========================================================================

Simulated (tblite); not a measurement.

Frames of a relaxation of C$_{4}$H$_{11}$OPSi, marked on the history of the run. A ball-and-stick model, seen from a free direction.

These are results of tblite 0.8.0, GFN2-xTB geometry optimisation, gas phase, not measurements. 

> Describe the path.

========================================================================

● **Work item**
Return the full material unchanged.

● **Written response**
Simulated (tblite); not a measurement.

Frames of a relaxation of C$_{4}$H$_{11}$OPSi, marked on the history of the run. A ball-and-stick model, seen from a free direction.

These are results of tblite 0.8.0, GFN2-xTB geometry optimisation, gas phase, not measurements. 

> Describe the path.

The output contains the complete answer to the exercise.